**Work task:** Restate exactly the lines from the top of the listing below to the line containing "1 is C; 2 is"; the remaining lines are not wanted.

(Data excerpts)

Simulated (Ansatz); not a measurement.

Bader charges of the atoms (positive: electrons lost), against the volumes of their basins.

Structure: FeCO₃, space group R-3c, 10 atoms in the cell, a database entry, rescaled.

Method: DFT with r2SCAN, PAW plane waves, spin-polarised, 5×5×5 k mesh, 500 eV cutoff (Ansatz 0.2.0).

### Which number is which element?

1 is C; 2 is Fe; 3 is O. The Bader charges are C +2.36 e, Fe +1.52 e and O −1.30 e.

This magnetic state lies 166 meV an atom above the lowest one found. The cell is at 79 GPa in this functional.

(End Data excerpts)

**Exercise solution:**
Simulated (Ansatz); not a measurement.

Bader charges of the atoms (positive: electrons lost), against the volumes of their basins.

Structure: FeCO₃, space group R-3c, 10 atoms in the cell, a database entry, rescaled.

Method: DFT with r2SCAN, PAW plane waves, spin-polarised, 5×5×5 k mesh, 500 eV cutoff (Ansatz 0.2.0).

### Which number is which element?

1 is C; 2 is Fe; 3 is O. The Bader charges are C +2.36 e, Fe +1.52 e and O −1.30 e.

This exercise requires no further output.